* [Given entries]
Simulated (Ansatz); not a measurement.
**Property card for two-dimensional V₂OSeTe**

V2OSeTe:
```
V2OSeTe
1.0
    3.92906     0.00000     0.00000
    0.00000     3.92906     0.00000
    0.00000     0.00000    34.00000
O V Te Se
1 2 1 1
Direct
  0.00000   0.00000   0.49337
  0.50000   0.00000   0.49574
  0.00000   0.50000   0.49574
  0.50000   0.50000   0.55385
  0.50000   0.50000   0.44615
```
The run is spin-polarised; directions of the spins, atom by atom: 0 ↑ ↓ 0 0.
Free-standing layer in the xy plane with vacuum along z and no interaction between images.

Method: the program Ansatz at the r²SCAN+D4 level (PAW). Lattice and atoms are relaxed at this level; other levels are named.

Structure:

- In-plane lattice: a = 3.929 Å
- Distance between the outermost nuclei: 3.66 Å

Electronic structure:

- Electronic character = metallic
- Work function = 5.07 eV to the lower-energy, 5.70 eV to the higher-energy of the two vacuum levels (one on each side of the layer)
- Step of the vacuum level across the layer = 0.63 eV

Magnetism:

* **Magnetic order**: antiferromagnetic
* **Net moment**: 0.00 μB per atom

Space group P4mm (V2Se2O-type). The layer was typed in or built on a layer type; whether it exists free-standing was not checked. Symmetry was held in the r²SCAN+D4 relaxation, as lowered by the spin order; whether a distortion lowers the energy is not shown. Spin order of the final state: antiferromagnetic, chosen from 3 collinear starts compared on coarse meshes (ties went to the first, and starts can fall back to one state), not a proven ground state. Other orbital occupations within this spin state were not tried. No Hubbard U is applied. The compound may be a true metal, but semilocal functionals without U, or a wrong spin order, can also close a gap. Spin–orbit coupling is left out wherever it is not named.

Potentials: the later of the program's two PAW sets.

* [Work instruction]
Look above for the line holding "Method: the program", then set down exactly that line and every line after it up to and including the line holding "μB per atom", with nothing else.

* [Your response]
Method: the program Ansatz at the r²SCAN+D4 level (PAW). Lattice and atoms are relaxed at this level; other levels are named.

Structure:

- In-plane lattice: a = 3.929 Å
- Distance between the outermost nuclei: 3.66 Å

Electronic structure:

- Electronic character = metallic
- Work function = 5.07 eV to the lower-energy, 5.70 eV to the higher-energy of the two vacuum levels (one on each side of the layer)
- Step of the vacuum level across the layer = 0.63 eV

Magnetism:

* **Magnetic order**: antiferromagnetic
* **Net moment**: 0.00 μB per atom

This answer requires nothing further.